:: Task item ::
Would you restate word for word the lines of the listing, beginning at the first and ending with the line that holds "Relaxed with r²SCAN."?

=== Information provided ===
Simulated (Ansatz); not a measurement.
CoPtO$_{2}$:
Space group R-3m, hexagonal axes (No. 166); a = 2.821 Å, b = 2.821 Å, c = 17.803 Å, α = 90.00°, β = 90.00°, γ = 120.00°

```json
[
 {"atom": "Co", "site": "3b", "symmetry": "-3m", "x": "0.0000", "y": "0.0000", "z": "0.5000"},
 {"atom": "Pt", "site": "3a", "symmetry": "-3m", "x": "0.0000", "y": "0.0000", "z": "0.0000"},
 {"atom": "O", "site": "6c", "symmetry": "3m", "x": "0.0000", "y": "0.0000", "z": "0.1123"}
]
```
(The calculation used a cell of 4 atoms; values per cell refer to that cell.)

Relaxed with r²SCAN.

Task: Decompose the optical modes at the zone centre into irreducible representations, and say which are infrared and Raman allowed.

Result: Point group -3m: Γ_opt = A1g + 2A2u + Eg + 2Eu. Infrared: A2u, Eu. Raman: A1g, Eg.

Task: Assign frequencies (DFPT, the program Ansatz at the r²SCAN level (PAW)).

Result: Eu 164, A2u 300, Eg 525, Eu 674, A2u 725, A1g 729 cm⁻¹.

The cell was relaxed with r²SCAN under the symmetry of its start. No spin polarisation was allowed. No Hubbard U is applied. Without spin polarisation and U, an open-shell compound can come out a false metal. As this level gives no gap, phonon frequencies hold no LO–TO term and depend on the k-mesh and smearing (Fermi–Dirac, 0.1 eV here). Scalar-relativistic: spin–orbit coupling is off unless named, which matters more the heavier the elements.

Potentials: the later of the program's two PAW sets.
===

:: Your response ::
Simulated (Ansatz); not a measurement.
CoPtO$_{2}$:
Space group R-3m, hexagonal axes (No. 166); a = 2.821 Å, b = 2.821 Å, c = 17.803 Å, α = 90.00°, β = 90.00°, γ = 120.00°

```json
[
 {"atom": "Co", "site": "3b", "symmetry": "-3m", "x": "0.0000", "y": "0.0000", "z": "0.5000"},
 {"atom": "Pt", "site": "3a", "symmetry": "-3m", "x": "0.0000", "y": "0.0000", "z": "0.0000"},
 {"atom": "O", "site": "6c", "symmetry": "3m", "x": "0.0000", "y": "0.0000", "z": "0.1123"}
]
```
(The calculation used a cell of 4 atoms; values per cell refer to that cell.)

Relaxed with r²SCAN.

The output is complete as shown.